INPUT DATA>
::::::::
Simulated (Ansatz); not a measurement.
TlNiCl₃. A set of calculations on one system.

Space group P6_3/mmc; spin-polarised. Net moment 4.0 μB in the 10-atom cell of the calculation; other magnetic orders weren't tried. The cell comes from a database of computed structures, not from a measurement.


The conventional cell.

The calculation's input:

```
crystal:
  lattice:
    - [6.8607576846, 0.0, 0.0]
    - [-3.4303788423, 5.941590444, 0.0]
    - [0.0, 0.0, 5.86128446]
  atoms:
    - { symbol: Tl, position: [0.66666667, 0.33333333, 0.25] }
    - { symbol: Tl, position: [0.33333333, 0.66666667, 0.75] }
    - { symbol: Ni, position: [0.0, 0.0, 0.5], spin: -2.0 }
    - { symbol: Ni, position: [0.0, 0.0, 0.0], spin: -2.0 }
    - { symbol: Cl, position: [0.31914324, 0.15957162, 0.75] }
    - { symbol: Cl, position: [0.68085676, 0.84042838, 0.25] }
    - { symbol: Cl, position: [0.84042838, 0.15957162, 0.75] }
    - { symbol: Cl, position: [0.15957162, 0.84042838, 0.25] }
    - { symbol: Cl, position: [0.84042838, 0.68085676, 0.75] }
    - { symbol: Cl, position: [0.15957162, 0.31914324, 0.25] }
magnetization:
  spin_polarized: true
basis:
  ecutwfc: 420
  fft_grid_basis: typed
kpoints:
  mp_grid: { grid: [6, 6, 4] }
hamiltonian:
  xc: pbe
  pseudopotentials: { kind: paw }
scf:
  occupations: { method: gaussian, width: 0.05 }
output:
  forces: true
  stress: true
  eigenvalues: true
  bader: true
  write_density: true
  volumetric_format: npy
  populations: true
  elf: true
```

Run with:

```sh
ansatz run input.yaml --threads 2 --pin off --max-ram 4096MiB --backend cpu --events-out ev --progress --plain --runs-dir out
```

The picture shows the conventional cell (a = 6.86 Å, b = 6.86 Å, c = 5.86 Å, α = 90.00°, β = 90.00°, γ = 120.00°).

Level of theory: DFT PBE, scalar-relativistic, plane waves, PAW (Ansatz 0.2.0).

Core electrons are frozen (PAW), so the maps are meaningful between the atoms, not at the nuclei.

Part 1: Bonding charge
::::::::

REQUIREMENT>
In the listing above, reproduce the first line and each one after it through the line that contains "TlNiCl₃. A set of calculations on one system.".

WRITTEN ANSWER>
Simulated (Ansatz); not a measurement.
TlNiCl₃. A set of calculations on one system.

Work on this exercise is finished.